═════ Records shown
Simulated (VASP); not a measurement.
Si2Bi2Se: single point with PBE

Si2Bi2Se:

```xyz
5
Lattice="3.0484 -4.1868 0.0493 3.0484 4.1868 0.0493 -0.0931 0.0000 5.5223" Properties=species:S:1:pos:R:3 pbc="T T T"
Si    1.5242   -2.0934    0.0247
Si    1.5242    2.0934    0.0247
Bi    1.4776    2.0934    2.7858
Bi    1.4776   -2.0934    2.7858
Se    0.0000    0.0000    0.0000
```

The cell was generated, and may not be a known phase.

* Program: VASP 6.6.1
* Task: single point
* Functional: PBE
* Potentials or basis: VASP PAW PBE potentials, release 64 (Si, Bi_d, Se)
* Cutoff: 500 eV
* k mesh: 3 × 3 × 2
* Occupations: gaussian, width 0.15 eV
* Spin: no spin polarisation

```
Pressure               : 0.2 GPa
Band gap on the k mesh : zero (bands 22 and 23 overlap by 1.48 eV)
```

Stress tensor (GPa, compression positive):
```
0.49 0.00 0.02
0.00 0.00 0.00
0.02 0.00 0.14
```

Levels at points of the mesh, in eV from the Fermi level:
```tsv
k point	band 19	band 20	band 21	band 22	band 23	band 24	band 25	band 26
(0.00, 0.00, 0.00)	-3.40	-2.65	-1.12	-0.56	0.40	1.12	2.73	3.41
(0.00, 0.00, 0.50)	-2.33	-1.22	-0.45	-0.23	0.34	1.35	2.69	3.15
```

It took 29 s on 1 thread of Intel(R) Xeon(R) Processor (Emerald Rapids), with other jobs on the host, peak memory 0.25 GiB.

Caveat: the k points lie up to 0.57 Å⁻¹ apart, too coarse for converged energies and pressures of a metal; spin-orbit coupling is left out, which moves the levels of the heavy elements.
══════════

Only the lines above from the one with "Task: single point" up to and including the one with "It took 29 s" should be repeated, exactly as written.

* Task: single point
* Functional: PBE
* Potentials or basis: VASP PAW PBE potentials, release 64 (Si, Bi_d, Se)
* Cutoff: 500 eV
* k mesh: 3 × 3 × 2
* Occupations: gaussian, width 0.15 eV
* Spin: no spin polarisation

```
Pressure               : 0.2 GPa
Band gap on the k mesh : zero (bands 22 and 23 overlap by 1.48 eV)
```

Stress tensor (GPa, compression positive):
```
0.49 0.00 0.02
0.00 0.00 0.00
0.02 0.00 0.14
```

Levels at points of the mesh, in eV from the Fermi level:
```tsv
k point	band 19	band 20	band 21	band 22	band 23	band 24	band 25	band 26
(0.00, 0.00, 0.00)	-3.40	-2.65	-1.12	-0.56	0.40	1.12	2.73	3.41
(0.00, 0.00, 0.50)	-2.33	-1.22	-0.45	-0.23	0.34	1.35	2.69	3.15
```

It took 29 s on 1 thread of Intel(R) Xeon(R) Processor (Emerald Rapids), with other jobs on the host, peak memory 0.25 GiB.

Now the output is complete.